**Exercise**
Transcribe only the lines of the listing below from the one holding "Program: Ansatz 0.2.0." through the one holding "to begin with**", inclusive, without any change.

**Given records**
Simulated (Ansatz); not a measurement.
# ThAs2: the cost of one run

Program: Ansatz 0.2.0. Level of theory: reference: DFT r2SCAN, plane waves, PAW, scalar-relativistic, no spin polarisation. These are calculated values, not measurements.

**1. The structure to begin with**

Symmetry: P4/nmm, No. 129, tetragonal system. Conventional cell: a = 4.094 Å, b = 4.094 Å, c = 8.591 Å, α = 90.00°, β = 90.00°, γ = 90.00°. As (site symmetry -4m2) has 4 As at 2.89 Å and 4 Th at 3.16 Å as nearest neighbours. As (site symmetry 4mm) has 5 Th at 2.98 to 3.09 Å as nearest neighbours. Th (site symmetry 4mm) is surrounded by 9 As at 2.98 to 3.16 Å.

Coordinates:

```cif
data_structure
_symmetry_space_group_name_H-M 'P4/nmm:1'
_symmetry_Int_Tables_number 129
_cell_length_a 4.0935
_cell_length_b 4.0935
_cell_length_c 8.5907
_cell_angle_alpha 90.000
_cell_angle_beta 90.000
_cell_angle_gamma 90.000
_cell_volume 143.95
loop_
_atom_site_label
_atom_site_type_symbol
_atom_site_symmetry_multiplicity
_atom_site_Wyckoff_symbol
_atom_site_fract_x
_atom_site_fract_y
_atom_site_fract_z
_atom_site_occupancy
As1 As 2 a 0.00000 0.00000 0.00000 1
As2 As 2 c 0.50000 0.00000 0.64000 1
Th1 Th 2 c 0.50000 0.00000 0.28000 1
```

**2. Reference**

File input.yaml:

**Exercise response**
Program: Ansatz 0.2.0. Level of theory: reference: DFT r2SCAN, plane waves, PAW, scalar-relativistic, no spin polarisation. These are calculated values, not measurements.

**1. The structure to begin with**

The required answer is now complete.